Assigned task: Copy out every entry, keeping each character the same.

Given data:
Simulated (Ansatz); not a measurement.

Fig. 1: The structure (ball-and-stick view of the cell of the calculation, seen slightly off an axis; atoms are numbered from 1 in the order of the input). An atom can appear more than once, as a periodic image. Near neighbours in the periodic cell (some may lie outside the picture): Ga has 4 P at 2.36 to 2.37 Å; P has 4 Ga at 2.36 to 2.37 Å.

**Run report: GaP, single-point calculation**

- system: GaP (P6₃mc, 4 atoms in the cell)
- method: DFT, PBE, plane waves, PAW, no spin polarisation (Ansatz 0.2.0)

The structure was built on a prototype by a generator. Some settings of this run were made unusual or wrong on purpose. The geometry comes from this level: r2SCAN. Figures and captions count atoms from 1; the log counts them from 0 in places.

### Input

Exercise result:
Simulated (Ansatz); not a measurement.

Fig. 1: The structure (ball-and-stick view of the cell of the calculation, seen slightly off an axis; atoms are numbered from 1 in the order of the input). An atom can appear more than once, as a periodic image. Near neighbours in the periodic cell (some may lie outside the picture): Ga has 4 P at 2.36 to 2.37 Å; P has 4 Ga at 2.36 to 2.37 Å.

**Run report: GaP, single-point calculation**

- system: GaP (P6₃mc, 4 atoms in the cell)
- method: DFT, PBE, plane waves, PAW, no spin polarisation (Ansatz 0.2.0)

The structure was built on a prototype by a generator. Some settings of this run were made unusual or wrong on purpose. The geometry comes from this level: r2SCAN. Figures and captions count atoms from 1; the log counts them from 0 in places.

### Input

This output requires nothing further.